EXERCISE DATA:
══════════

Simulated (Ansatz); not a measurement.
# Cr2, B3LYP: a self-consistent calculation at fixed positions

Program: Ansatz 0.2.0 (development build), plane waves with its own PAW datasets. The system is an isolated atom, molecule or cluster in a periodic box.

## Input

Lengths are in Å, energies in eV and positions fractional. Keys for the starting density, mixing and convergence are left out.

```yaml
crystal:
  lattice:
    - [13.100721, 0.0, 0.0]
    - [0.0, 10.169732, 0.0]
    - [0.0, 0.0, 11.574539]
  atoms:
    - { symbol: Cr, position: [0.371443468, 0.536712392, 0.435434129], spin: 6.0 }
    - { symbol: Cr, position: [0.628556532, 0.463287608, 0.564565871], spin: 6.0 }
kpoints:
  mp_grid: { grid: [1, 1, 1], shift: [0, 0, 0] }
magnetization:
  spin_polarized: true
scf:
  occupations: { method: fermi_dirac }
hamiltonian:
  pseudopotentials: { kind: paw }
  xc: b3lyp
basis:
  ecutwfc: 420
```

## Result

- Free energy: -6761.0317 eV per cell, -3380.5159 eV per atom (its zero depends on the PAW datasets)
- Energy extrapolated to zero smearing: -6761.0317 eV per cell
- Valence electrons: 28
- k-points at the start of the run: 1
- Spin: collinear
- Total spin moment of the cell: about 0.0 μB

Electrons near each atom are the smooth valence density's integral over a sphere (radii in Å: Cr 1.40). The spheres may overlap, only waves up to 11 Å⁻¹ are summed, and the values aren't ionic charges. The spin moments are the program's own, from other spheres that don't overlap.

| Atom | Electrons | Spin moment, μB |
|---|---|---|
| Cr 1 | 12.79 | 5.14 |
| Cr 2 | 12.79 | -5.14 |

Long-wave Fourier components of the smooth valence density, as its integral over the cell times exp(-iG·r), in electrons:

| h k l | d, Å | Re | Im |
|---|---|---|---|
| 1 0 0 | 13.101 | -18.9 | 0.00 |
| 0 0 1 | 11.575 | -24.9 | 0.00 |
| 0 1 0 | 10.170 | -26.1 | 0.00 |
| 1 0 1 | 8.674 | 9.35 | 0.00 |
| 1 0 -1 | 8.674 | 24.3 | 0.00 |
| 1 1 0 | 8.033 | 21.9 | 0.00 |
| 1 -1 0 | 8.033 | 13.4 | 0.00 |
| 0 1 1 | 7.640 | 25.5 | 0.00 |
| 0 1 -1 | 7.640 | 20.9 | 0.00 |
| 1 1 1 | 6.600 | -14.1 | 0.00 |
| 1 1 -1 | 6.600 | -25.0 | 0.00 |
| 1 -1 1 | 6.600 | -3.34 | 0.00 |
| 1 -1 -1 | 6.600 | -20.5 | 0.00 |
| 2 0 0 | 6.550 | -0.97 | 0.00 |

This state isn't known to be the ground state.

══════════

ASSIGNMENT: Transcribe, exactly and without additions, the lines of the records above, beginning with the line that contains "Long-wave Fourier components" and ending with the line that contains "-0.97 | 0.00 |", both included.

EXERCISE SOLUTION:
Long-wave Fourier components of the smooth valence density, as its integral over the cell times exp(-iG·r), in electrons:

| h k l | d, Å | Re | Im |
|---|---|---|---|
| 1 0 0 | 13.101 | -18.9 | 0.00 |
| 0 0 1 | 11.575 | -24.9 | 0.00 |
| 0 1 0 | 10.170 | -26.1 | 0.00 |
| 1 0 1 | 8.674 | 9.35 | 0.00 |
| 1 0 -1 | 8.674 | 24.3 | 0.00 |
| 1 1 0 | 8.033 | 21.9 | 0.00 |
| 1 -1 0 | 8.033 | 13.4 | 0.00 |
| 0 1 1 | 7.640 | 25.5 | 0.00 |
| 0 1 -1 | 7.640 | 20.9 | 0.00 |
| 1 1 1 | 6.600 | -14.1 | 0.00 |
| 1 1 -1 | 6.600 | -25.0 | 0.00 |
| 1 -1 1 | 6.600 | -3.34 | 0.00 |
| 1 -1 -1 | 6.600 | -20.5 | 0.00 |
| 2 0 0 | 6.550 | -0.97 | 0.00 |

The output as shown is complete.